_Work order_.
Of all the lines in the entries below, give again exactly those starting at the line containing "The first (Yambo, G0W0" and ending at the line containing "2.78 eV, that", both ends included, and no others.

_Data excerpts_.
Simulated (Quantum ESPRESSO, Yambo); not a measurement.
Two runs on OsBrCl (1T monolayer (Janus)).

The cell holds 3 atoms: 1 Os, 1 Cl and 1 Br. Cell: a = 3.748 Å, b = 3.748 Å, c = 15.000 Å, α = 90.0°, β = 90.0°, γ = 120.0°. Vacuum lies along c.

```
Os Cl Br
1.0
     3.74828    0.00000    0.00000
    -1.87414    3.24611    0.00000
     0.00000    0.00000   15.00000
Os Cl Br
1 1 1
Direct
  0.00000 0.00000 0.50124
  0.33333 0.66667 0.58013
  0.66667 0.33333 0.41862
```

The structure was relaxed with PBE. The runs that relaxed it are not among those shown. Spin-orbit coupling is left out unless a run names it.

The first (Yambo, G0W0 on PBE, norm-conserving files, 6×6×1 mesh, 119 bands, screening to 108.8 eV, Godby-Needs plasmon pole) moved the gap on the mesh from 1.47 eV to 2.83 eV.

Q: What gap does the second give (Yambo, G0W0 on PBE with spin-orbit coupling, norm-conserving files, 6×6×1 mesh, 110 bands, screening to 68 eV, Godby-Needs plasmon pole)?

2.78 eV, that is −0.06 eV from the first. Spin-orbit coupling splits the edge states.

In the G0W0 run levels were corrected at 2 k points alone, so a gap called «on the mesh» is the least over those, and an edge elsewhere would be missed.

_Task response_.
The first (Yambo, G0W0 on PBE, norm-conserving files, 6×6×1 mesh, 119 bands, screening to 108.8 eV, Godby-Needs plasmon pole) moved the gap on the mesh from 1.47 eV to 2.83 eV.

Q: What gap does the second give (Yambo, G0W0 on PBE with spin-orbit coupling, norm-conserving files, 6×6×1 mesh, 110 bands, screening to 68 eV, Godby-Needs plasmon pole)?

2.78 eV, that is −0.06 eV from the first. Spin-orbit coupling splits the edge states.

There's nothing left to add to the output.